● **Activity**
From the first line to the last, write out the listing exactly.

● **Data**

************

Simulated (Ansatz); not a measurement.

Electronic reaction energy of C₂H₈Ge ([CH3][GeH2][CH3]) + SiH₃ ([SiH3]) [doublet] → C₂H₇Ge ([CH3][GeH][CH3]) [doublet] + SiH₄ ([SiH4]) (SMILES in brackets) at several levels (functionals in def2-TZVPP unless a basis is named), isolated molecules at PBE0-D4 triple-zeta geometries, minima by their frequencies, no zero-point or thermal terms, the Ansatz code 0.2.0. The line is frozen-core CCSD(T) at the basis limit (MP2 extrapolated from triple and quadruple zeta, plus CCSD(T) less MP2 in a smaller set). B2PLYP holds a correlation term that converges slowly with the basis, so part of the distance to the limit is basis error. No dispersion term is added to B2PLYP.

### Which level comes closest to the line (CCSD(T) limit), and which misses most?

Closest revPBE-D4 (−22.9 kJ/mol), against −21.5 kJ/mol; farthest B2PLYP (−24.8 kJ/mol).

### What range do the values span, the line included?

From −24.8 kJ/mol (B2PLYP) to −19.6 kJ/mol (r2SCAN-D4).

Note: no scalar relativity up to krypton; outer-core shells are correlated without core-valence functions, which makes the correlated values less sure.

************

● **Task response**
Simulated (Ansatz); not a measurement.

Electronic reaction energy of C₂H₈Ge ([CH3][GeH2][CH3]) + SiH₃ ([SiH3]) [doublet] → C₂H₇Ge ([CH3][GeH][CH3]) [doublet] + SiH₄ ([SiH4]) (SMILES in brackets) at several levels (functionals in def2-TZVPP unless a basis is named), isolated molecules at PBE0-D4 triple-zeta geometries, minima by their frequencies, no zero-point or thermal terms, the Ansatz code 0.2.0. The line is frozen-core CCSD(T) at the basis limit (MP2 extrapolated from triple and quadruple zeta, plus CCSD(T) less MP2 in a smaller set). B2PLYP holds a correlation term that converges slowly with the basis, so part of the distance to the limit is basis error. No dispersion term is added to B2PLYP.

### Which level comes closest to the line (CCSD(T) limit), and which misses most?

Closest revPBE-D4 (−22.9 kJ/mol), against −21.5 kJ/mol; farthest B2PLYP (−24.8 kJ/mol).

### What range do the values span, the line included?

From −24.8 kJ/mol (B2PLYP) to −19.6 kJ/mol (r2SCAN-D4).

Note: no scalar relativity up to krypton; outer-core shells are correlated without core-valence functions, which makes the correlated values less sure.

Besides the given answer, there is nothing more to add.